WORK TASK
Write out the whole listing. Leave out nothing.

● ● ● ●

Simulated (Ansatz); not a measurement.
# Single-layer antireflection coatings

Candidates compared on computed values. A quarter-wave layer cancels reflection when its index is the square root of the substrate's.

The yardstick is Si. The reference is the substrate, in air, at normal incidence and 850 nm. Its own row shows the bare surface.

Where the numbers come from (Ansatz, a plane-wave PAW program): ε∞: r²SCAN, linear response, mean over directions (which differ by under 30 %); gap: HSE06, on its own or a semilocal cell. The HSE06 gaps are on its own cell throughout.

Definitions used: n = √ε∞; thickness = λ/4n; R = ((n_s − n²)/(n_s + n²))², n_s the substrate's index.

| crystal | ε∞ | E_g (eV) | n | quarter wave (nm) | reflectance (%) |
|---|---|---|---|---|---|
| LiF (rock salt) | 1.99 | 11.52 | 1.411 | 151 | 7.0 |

● ● ● ●

EXERCISE ANSWER
Simulated (Ansatz); not a measurement.
# Single-layer antireflection coatings

Candidates compared on computed values. A quarter-wave layer cancels reflection when its index is the square root of the substrate's.

The yardstick is Si. The reference is the substrate, in air, at normal incidence and 850 nm. Its own row shows the bare surface.

Where the numbers come from (Ansatz, a plane-wave PAW program): ε∞: r²SCAN, linear response, mean over directions (which differ by under 30 %); gap: HSE06, on its own or a semilocal cell. The HSE06 gaps are on its own cell throughout.

Definitions used: n = √ε∞; thickness = λ/4n; R = ((n_s − n²)/(n_s + n²))², n_s the substrate's index.

| crystal | ε∞ | E_g (eV) | n | quarter wave (nm) | reflectance (%) |
|---|---|---|---|---|---|
| LiF (rock salt) | 1.99 | 11.52 | 1.411 | 151 | 7.0 |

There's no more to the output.